Each line of the entries, from the first to the line containing "Formation energy per", is to be transcribed exactly as it stands; include no other lines.

··· Input data ···

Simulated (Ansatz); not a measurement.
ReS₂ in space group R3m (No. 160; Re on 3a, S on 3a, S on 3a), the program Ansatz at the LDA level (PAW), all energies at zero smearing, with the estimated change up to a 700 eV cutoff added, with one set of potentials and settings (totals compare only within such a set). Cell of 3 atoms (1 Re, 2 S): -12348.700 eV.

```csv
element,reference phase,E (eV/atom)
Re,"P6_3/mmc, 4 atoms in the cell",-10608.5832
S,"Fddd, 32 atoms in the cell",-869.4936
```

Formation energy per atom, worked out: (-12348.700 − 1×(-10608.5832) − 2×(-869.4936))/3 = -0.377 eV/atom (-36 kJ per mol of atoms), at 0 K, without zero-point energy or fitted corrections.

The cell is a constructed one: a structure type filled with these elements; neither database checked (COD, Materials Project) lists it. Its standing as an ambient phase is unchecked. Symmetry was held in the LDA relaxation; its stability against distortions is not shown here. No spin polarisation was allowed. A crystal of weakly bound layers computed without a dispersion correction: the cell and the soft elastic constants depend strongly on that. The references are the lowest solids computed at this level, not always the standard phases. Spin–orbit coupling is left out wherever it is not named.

···

Exercise answer:
Simulated (Ansatz); not a measurement.
ReS₂ in space group R3m (No. 160; Re on 3a, S on 3a, S on 3a), the program Ansatz at the LDA level (PAW), all energies at zero smearing, with the estimated change up to a 700 eV cutoff added, with one set of potentials and settings (totals compare only within such a set). Cell of 3 atoms (1 Re, 2 S): -12348.700 eV.

```csv
element,reference phase,E (eV/atom)
Re,"P6_3/mmc, 4 atoms in the cell",-10608.5832
S,"Fddd, 32 atoms in the cell",-869.4936
```

Formation energy per atom, worked out: (-12348.700 − 1×(-10608.5832) − 2×(-869.4936))/3 = -0.377 eV/atom (-36 kJ per mol of atoms), at 0 K, without zero-point energy or fitted corrections.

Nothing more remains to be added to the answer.